§ **Work request**:
Start to finish, reproduce the records below with nothing missing.

§ **Given information**:
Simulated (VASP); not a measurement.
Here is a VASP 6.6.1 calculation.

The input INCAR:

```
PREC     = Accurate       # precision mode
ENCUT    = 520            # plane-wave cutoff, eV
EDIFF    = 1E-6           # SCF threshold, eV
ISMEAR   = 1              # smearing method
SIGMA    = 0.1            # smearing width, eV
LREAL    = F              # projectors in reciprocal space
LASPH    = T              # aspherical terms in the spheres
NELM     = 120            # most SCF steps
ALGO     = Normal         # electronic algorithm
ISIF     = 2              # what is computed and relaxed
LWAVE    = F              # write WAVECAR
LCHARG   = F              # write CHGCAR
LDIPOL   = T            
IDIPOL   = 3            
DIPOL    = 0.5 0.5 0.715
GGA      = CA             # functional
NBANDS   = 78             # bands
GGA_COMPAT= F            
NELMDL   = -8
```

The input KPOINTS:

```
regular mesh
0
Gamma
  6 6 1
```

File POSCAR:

§ **Exercise result**:
Simulated (VASP); not a measurement.
Here is a VASP 6.6.1 calculation.

The input INCAR:

```
PREC     = Accurate       # precision mode
ENCUT    = 520            # plane-wave cutoff, eV
EDIFF    = 1E-6           # SCF threshold, eV
ISMEAR   = 1              # smearing method
SIGMA    = 0.1            # smearing width, eV
LREAL    = F              # projectors in reciprocal space
LASPH    = T              # aspherical terms in the spheres
NELM     = 120            # most SCF steps
ALGO     = Normal         # electronic algorithm
ISIF     = 2              # what is computed and relaxed
LWAVE    = F              # write WAVECAR
LCHARG   = F              # write CHGCAR
LDIPOL   = T            
IDIPOL   = 3            
DIPOL    = 0.5 0.5 0.715
GGA      = CA             # functional
NBANDS   = 78             # bands
GGA_COMPAT= F            
NELMDL   = -8
```

The input KPOINTS:

```
regular mesh
0
Gamma
  6 6 1
```

File POSCAR:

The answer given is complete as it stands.